▶ _Requirement_
Write down exactly the lines of the records below, beginning with the first and ending with the line that includes "The values span".

-------- Data extracts

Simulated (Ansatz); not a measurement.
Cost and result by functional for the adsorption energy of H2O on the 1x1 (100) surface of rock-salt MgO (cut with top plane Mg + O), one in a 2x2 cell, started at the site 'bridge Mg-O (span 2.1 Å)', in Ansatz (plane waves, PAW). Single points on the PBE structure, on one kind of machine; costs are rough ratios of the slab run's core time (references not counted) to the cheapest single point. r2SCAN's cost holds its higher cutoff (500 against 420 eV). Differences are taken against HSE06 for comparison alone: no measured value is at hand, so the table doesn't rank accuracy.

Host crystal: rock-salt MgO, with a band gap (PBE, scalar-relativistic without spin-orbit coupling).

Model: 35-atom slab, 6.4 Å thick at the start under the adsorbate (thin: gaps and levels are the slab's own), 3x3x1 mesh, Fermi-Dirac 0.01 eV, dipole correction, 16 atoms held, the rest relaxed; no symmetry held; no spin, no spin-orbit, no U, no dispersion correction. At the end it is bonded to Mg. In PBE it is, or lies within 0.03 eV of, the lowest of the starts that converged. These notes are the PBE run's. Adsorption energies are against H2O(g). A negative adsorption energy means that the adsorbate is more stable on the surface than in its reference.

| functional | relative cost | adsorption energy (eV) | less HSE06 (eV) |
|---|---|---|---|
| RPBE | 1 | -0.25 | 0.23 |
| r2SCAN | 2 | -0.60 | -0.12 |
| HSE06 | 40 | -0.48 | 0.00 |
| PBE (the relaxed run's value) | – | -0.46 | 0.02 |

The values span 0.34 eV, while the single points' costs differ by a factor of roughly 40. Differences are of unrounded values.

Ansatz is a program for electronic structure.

----------------

▶ _Exercise solution_
Simulated (Ansatz); not a measurement.
Cost and result by functional for the adsorption energy of H2O on the 1x1 (100) surface of rock-salt MgO (cut with top plane Mg + O), one in a 2x2 cell, started at the site 'bridge Mg-O (span 2.1 Å)', in Ansatz (plane waves, PAW). Single points on the PBE structure, on one kind of machine; costs are rough ratios of the slab run's core time (references not counted) to the cheapest single point. r2SCAN's cost holds its higher cutoff (500 against 420 eV). Differences are taken against HSE06 for comparison alone: no measured value is at hand, so the table doesn't rank accuracy.

Host crystal: rock-salt MgO, with a band gap (PBE, scalar-relativistic without spin-orbit coupling).

Model: 35-atom slab, 6.4 Å thick at the start under the adsorbate (thin: gaps and levels are the slab's own), 3x3x1 mesh, Fermi-Dirac 0.01 eV, dipole correction, 16 atoms held, the rest relaxed; no symmetry held; no spin, no spin-orbit, no U, no dispersion correction. At the end it is bonded to Mg. In PBE it is, or lies within 0.03 eV of, the lowest of the starts that converged. These notes are the PBE run's. Adsorption energies are against H2O(g). A negative adsorption energy means that the adsorbate is more stable on the surface than in its reference.

| functional | relative cost | adsorption energy (eV) | less HSE06 (eV) |
|---|---|---|---|
| RPBE | 1 | -0.25 | 0.23 |
| r2SCAN | 2 | -0.60 | -0.12 |
| HSE06 | 40 | -0.48 | 0.00 |
| PBE (the relaxed run's value) | – | -0.46 | 0.02 |

The values span 0.34 eV, while the single points' costs differ by a factor of roughly 40. Differences are of unrounded values.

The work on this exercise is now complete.